## WORK ITEM
Reproduce exactly the lines that run from the start of the records below to the line with "## 5. Nuclear", inclusive.

►
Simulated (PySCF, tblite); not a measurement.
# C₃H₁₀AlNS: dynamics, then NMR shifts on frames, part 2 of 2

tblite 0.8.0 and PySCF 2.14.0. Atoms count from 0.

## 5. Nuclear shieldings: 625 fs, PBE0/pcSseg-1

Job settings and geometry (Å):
◄

## EXERCISE OUTPUT
Simulated (PySCF, tblite); not a measurement.
# C₃H₁₀AlNS: dynamics, then NMR shifts on frames, part 2 of 2

tblite 0.8.0 and PySCF 2.14.0. Atoms count from 0.

## 5. Nuclear shieldings: 625 fs, PBE0/pcSseg-1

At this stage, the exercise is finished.